-- Recorded information --
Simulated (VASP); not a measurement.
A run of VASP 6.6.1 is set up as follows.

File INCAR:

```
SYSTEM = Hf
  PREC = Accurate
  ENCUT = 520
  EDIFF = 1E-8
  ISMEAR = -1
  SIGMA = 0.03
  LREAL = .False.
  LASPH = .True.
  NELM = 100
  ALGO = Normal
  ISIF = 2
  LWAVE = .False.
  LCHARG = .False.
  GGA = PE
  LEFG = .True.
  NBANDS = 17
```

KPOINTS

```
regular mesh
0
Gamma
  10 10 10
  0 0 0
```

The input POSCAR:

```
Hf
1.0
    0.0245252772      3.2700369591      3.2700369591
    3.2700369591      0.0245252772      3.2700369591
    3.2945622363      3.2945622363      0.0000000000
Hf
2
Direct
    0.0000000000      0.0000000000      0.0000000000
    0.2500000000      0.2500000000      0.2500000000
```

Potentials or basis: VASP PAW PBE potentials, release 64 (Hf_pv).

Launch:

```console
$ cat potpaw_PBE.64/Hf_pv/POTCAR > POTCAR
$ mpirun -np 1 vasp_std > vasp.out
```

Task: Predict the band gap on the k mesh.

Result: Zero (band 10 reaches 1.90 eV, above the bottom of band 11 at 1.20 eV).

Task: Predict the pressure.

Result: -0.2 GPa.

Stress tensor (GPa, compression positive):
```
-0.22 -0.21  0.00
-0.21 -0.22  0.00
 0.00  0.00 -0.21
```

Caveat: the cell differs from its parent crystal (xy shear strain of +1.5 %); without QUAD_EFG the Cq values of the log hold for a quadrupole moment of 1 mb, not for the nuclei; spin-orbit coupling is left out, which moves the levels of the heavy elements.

-- Task item --
Write out the lines of the entries, word for word, from the first through the one containing "Result: -0.2 GPa.", and stop at that line.

-- Answer space --
Simulated (VASP); not a measurement.
A run of VASP 6.6.1 is set up as follows.

File INCAR:

```
SYSTEM = Hf
  PREC = Accurate
  ENCUT = 520
  EDIFF = 1E-8
  ISMEAR = -1
  SIGMA = 0.03
  LREAL = .False.
  LASPH = .True.
  NELM = 100
  ALGO = Normal
  ISIF = 2
  LWAVE = .False.
  LCHARG = .False.
  GGA = PE
  LEFG = .True.
  NBANDS = 17
```

KPOINTS

```
regular mesh
0
Gamma
  10 10 10
  0 0 0
```

The input POSCAR:

```
Hf
1.0
    0.0245252772      3.2700369591      3.2700369591
    3.2700369591      0.0245252772      3.2700369591
    3.2945622363      3.2945622363      0.0000000000
Hf
2
Direct
    0.0000000000      0.0000000000      0.0000000000
    0.2500000000      0.2500000000      0.2500000000
```

Potentials or basis: VASP PAW PBE potentials, release 64 (Hf_pv).

Launch:

```console
$ cat potpaw_PBE.64/Hf_pv/POTCAR > POTCAR
$ mpirun -np 1 vasp_std > vasp.out
```

Task: Predict the band gap on the k mesh.

Result: Zero (band 10 reaches 1.90 eV, above the bottom of band 11 at 1.20 eV).

Task: Predict the pressure.

Result: -0.2 GPa.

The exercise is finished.